Beginning with the line that contains "## 2. GFN2-xTB relaxation, start minimum" in the material below, print each line exactly until the line that contains "The driver reads" has been printed, then stop.

## Input data
*** Begin section ***

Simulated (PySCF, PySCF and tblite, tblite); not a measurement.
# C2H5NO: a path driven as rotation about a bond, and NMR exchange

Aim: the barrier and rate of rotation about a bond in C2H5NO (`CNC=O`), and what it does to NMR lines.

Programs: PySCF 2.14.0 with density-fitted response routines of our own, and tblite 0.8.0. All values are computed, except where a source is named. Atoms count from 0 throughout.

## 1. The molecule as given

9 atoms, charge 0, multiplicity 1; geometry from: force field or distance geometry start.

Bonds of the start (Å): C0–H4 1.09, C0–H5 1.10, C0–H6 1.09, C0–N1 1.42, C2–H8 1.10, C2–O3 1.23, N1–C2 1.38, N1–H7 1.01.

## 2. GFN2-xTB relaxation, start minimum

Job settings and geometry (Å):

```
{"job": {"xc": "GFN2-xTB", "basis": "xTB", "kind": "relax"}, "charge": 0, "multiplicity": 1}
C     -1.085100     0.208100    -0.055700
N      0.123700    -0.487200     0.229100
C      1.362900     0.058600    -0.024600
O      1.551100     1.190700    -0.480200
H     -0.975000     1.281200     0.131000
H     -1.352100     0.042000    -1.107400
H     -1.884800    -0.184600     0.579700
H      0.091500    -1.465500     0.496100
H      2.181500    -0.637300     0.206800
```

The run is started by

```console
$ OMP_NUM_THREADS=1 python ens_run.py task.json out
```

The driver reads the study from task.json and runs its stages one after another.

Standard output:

*** End section ***

## Task solution
## 2. GFN2-xTB relaxation, start minimum

Job settings and geometry (Å):

```
{"job": {"xc": "GFN2-xTB", "basis": "xTB", "kind": "relax"}, "charge": 0, "multiplicity": 1}
C     -1.085100     0.208100    -0.055700
N      0.123700    -0.487200     0.229100
C      1.362900     0.058600    -0.024600
O      1.551100     1.190700    -0.480200
H     -0.975000     1.281200     0.131000
H     -1.352100     0.042000    -1.107400
H     -1.884800    -0.184600     0.579700
H      0.091500    -1.465500     0.496100
H      2.181500    -0.637300     0.206800
```

The run is started by

```console
$ OMP_NUM_THREADS=1 python ens_run.py task.json out
```

The driver reads the study from task.json and runs its stages one after another.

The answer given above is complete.